Assignment =>
Every line of the material below, from the top through the line with "The conformers of", should be reproduced exactly.

Data for analysis =>
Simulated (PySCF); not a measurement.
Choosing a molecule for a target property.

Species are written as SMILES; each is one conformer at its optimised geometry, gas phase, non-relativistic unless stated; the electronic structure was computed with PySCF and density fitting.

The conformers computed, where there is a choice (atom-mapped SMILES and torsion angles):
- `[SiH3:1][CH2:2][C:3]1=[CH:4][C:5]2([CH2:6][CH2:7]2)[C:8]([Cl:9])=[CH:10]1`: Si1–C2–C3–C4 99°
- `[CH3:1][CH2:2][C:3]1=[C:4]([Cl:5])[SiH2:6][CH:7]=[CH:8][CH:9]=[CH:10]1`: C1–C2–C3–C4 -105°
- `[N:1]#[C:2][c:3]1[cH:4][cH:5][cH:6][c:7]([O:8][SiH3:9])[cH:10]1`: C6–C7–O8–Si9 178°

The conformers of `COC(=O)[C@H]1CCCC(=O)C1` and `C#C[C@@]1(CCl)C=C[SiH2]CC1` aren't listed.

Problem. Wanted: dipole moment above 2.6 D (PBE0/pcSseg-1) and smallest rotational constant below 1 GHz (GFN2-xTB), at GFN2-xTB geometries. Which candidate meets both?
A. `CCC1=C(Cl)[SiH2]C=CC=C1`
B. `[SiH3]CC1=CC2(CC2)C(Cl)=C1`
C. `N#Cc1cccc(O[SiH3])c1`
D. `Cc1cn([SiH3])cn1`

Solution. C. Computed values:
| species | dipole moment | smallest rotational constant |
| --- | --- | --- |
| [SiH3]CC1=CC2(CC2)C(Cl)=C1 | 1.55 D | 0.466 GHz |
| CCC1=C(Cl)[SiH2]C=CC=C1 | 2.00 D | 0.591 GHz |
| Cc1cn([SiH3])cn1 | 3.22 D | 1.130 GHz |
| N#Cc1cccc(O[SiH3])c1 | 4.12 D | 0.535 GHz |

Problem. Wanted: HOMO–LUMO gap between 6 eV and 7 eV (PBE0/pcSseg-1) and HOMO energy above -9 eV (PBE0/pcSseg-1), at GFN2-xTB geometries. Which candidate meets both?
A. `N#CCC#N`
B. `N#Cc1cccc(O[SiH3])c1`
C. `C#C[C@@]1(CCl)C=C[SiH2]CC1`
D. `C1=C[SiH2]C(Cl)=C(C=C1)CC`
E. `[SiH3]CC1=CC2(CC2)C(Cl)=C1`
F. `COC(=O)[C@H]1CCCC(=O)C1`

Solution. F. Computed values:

Response area =>
Simulated (PySCF); not a measurement.
Choosing a molecule for a target property.

Species are written as SMILES; each is one conformer at its optimised geometry, gas phase, non-relativistic unless stated; the electronic structure was computed with PySCF and density fitting.

The conformers computed, where there is a choice (atom-mapped SMILES and torsion angles):
- `[SiH3:1][CH2:2][C:3]1=[CH:4][C:5]2([CH2:6][CH2:7]2)[C:8]([Cl:9])=[CH:10]1`: Si1–C2–C3–C4 99°
- `[CH3:1][CH2:2][C:3]1=[C:4]([Cl:5])[SiH2:6][CH:7]=[CH:8][CH:9]=[CH:10]1`: C1–C2–C3–C4 -105°
- `[N:1]#[C:2][c:3]1[cH:4][cH:5][cH:6][c:7]([O:8][SiH3:9])[cH:10]1`: C6–C7–O8–Si9 178°

The conformers of `COC(=O)[C@H]1CCCC(=O)C1` and `C#C[C@@]1(CCl)C=C[SiH2]CC1` aren't listed.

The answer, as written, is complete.